════
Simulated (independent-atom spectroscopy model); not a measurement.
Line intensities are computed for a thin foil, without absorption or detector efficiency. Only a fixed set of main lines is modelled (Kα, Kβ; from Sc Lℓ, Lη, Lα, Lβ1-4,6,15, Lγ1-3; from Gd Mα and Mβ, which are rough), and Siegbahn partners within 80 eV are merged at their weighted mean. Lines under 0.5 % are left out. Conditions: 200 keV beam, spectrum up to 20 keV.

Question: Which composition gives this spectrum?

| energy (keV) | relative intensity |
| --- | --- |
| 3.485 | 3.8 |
════

### Activity
Copy out the records once more, exactly as they are written.

### Exercise answer
Simulated (independent-atom spectroscopy model); not a measurement.
Line intensities are computed for a thin foil, without absorption or detector efficiency. Only a fixed set of main lines is modelled (Kα, Kβ; from Sc Lℓ, Lη, Lα, Lβ1-4,6,15, Lγ1-3; from Gd Mα and Mβ, which are rough), and Siegbahn partners within 80 eV are merged at their weighted mean. Lines under 0.5 % are left out. Conditions: 200 keV beam, spectrum up to 20 keV.

Question: Which composition gives this spectrum?

| energy (keV) | relative intensity |
| --- | --- |
| 3.485 | 3.8 |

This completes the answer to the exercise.